» TASK ITEM
Transcribe exactly the span of lines that begins the records and ends with the line holding "All numbers are", both boundary lines included.

» PROVIDED DATA
^^^^^^^^

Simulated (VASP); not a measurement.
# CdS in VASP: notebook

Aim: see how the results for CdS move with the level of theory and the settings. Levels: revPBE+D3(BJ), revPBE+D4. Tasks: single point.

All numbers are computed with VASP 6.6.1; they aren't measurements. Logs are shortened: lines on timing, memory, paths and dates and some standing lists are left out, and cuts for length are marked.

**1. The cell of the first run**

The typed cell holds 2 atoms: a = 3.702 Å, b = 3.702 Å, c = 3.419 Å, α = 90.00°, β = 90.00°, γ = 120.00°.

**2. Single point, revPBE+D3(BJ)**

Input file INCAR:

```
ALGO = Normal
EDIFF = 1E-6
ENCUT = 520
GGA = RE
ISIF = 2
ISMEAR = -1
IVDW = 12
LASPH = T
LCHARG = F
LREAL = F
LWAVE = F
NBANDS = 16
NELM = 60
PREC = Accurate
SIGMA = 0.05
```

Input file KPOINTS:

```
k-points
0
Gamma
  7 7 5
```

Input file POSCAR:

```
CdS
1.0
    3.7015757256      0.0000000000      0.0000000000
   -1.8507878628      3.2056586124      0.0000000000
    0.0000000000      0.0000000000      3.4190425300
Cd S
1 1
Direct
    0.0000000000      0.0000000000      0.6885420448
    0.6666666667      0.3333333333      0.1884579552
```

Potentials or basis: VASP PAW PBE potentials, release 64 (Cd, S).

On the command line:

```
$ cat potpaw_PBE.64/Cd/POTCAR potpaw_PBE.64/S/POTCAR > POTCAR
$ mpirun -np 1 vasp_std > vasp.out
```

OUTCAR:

^^^^^^^^

» WORKED SOLUTION
Simulated (VASP); not a measurement.
# CdS in VASP: notebook

Aim: see how the results for CdS move with the level of theory and the settings. Levels: revPBE+D3(BJ), revPBE+D4. Tasks: single point.

All numbers are computed with VASP 6.6.1; they aren't measurements. Logs are shortened: lines on timing, memory, paths and dates and some standing lists are left out, and cuts for length are marked.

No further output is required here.